- WORK TASK -
Write out the data below exactly, from its first line to the line containing "This isn't the", that line included.

[RECORD EXTRACTS — start]

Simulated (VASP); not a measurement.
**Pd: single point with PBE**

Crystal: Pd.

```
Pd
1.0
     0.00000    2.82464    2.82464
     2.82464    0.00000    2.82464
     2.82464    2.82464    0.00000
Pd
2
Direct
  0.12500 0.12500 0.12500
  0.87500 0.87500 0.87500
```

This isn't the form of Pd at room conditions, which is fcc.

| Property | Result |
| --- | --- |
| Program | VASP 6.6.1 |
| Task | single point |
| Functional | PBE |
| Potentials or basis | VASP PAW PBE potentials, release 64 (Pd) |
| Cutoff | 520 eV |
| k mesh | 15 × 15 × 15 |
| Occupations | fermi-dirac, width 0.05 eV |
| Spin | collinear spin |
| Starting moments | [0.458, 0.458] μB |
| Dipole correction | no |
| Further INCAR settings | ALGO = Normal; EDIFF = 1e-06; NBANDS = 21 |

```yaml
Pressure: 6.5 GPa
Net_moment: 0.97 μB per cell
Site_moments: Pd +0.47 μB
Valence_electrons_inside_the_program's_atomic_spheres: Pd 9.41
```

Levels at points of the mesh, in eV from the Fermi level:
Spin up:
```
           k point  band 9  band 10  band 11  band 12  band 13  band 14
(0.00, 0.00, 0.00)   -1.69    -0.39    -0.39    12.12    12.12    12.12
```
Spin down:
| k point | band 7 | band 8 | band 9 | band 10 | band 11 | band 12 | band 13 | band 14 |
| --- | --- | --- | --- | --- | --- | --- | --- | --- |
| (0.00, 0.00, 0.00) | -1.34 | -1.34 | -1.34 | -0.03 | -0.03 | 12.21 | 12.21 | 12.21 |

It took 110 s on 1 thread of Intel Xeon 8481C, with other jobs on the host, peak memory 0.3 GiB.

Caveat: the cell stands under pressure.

[RECORD EXTRACTS — finish]

- SOLUTION -
Simulated (VASP); not a measurement.
**Pd: single point with PBE**

Crystal: Pd.

```
Pd
1.0
     0.00000    2.82464    2.82464
     2.82464    0.00000    2.82464
     2.82464    2.82464    0.00000
Pd
2
Direct
  0.12500 0.12500 0.12500
  0.87500 0.87500 0.87500
```

This isn't the form of Pd at room conditions, which is fcc.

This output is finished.